**Work order**
Starting at the first line of the data below, retype every line up to and including the one containing "# B2H2Sm2, r2SCAN0: a".

**Listed entries**
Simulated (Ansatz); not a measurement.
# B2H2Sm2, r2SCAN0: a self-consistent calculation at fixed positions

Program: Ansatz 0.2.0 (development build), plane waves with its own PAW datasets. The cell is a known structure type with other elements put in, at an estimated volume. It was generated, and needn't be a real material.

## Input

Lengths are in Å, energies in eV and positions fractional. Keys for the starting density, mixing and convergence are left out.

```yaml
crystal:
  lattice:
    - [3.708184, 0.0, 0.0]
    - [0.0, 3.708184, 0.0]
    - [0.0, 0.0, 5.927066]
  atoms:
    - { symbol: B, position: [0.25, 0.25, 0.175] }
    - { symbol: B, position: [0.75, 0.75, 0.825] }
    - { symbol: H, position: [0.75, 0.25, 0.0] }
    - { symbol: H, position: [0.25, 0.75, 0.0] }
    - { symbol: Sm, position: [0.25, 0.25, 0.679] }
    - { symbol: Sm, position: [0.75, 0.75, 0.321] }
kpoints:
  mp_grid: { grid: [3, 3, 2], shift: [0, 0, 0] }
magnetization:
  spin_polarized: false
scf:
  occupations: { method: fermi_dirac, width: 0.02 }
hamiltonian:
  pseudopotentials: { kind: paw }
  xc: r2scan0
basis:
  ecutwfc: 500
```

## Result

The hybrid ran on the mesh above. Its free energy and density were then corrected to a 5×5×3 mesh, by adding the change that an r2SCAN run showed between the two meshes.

**Answer box**
Simulated (Ansatz); not a measurement.
# B2H2Sm2, r2SCAN0: a self-consistent calculation at fixed positions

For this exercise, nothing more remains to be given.